--------

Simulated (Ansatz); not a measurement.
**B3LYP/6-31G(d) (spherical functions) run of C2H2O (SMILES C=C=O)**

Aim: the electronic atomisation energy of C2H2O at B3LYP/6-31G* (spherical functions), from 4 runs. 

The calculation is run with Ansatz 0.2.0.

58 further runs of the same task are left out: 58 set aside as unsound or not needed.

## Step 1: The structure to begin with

--------

▶ [Exercise]: Return the data exactly. Include every record.

▶ [Task answer]:
Simulated (Ansatz); not a measurement.
**B3LYP/6-31G(d) (spherical functions) run of C2H2O (SMILES C=C=O)**

Aim: the electronic atomisation energy of C2H2O at B3LYP/6-31G* (spherical functions), from 4 runs. 

The calculation is run with Ansatz 0.2.0.

58 further runs of the same task are left out: 58 set aside as unsound or not needed.

## Step 1: The structure to begin with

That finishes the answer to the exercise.